• **DATA RECORDS**
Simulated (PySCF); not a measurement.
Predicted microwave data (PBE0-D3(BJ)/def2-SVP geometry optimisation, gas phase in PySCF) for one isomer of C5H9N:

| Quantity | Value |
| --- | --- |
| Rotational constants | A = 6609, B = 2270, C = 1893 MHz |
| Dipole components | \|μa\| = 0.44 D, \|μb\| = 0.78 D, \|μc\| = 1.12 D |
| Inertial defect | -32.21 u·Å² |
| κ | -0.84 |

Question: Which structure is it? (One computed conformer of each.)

• **ACTION ITEM**
Each line of the listing is to be duplicated exactly as it appears.

• **EXERCISE OUTPUT**
Simulated (PySCF); not a measurement.
Predicted microwave data (PBE0-D3(BJ)/def2-SVP geometry optimisation, gas phase in PySCF) for one isomer of C5H9N:

| Quantity | Value |
| --- | --- |
| Rotational constants | A = 6609, B = 2270, C = 1893 MHz |
| Dipole components | \|μa\| = 0.44 D, \|μb\| = 0.78 D, \|μc\| = 1.12 D |
| Inertial defect | -32.21 u·Å² |
| κ | -0.84 |

Question: Which structure is it? (One computed conformer of each.)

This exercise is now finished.